START RECORD EXCERPTS

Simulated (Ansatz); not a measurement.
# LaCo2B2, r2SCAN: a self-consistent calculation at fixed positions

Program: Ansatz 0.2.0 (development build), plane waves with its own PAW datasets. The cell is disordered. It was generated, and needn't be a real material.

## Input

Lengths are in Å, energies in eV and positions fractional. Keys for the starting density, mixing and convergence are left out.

END RECORD EXCERPTS

Retype every line of the material exactly as given.

Simulated (Ansatz); not a measurement.
# LaCo2B2, r2SCAN: a self-consistent calculation at fixed positions

Program: Ansatz 0.2.0 (development build), plane waves with its own PAW datasets. The cell is disordered. It was generated, and needn't be a real material.

## Input

Lengths are in Å, energies in eV and positions fractional. Keys for the starting density, mixing and convergence are left out.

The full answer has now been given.